ASSIGNMENT: The expected output is each entry, given again exactly.

INFORMATION SHOWN:
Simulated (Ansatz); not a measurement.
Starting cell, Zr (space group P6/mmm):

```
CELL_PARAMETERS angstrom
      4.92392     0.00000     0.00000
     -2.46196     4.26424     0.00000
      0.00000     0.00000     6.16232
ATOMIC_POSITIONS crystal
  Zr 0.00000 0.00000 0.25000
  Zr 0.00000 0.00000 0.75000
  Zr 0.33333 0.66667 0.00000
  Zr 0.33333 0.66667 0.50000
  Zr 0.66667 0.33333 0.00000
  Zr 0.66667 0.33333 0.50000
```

EXERCISE RESULT:
Simulated (Ansatz); not a measurement.
Starting cell, Zr (space group P6/mmm):

```
CELL_PARAMETERS angstrom
      4.92392     0.00000     0.00000
     -2.46196     4.26424     0.00000
      0.00000     0.00000     6.16232
ATOMIC_POSITIONS crystal
  Zr 0.00000 0.00000 0.25000
  Zr 0.00000 0.00000 0.75000
  Zr 0.33333 0.66667 0.00000
  Zr 0.33333 0.66667 0.50000
  Zr 0.66667 0.33333 0.00000
  Zr 0.66667 0.33333 0.50000
```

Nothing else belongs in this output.